## Assignment
Word for word, set down the full listing below.

## Records provided
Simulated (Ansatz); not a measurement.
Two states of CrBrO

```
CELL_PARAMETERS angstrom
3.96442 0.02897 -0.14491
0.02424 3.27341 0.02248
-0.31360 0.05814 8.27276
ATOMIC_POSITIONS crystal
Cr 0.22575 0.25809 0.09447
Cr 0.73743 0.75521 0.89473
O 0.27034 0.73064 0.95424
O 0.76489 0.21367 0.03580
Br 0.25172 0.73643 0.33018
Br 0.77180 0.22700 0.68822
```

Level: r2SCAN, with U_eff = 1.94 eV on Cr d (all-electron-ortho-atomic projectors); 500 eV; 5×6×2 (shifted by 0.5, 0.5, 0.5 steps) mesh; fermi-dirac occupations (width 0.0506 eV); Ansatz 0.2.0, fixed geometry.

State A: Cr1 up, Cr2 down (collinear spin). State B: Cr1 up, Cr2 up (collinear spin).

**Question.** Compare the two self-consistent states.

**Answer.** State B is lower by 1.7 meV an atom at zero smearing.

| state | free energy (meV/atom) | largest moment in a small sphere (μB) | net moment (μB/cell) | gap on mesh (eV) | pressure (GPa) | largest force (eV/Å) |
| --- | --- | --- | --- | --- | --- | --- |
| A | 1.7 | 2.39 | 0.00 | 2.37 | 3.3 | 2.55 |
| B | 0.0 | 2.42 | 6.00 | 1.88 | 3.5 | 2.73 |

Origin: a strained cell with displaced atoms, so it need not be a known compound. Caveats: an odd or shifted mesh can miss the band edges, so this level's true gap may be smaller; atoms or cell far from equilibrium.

## Written answer
Simulated (Ansatz); not a measurement.
Two states of CrBrO

```
CELL_PARAMETERS angstrom
3.96442 0.02897 -0.14491
0.02424 3.27341 0.02248
-0.31360 0.05814 8.27276
ATOMIC_POSITIONS crystal
Cr 0.22575 0.25809 0.09447
Cr 0.73743 0.75521 0.89473
O 0.27034 0.73064 0.95424
O 0.76489 0.21367 0.03580
Br 0.25172 0.73643 0.33018
Br 0.77180 0.22700 0.68822
```

Level: r2SCAN, with U_eff = 1.94 eV on Cr d (all-electron-ortho-atomic projectors); 500 eV; 5×6×2 (shifted by 0.5, 0.5, 0.5 steps) mesh; fermi-dirac occupations (width 0.0506 eV); Ansatz 0.2.0, fixed geometry.

State A: Cr1 up, Cr2 down (collinear spin). State B: Cr1 up, Cr2 up (collinear spin).

**Question.** Compare the two self-consistent states.

**Answer.** State B is lower by 1.7 meV an atom at zero smearing.

| state | free energy (meV/atom) | largest moment in a small sphere (μB) | net moment (μB/cell) | gap on mesh (eV) | pressure (GPa) | largest force (eV/Å) |
| --- | --- | --- | --- | --- | --- | --- |
| A | 1.7 | 2.39 | 0.00 | 2.37 | 3.3 | 2.55 |
| B | 0.0 | 2.42 | 6.00 | 1.88 | 3.5 | 2.73 |

Origin: a strained cell with displaced atoms, so it need not be a known compound. Caveats: an odd or shifted mesh can miss the band edges, so this level's true gap may be smaller; atoms or cell far from equilibrium.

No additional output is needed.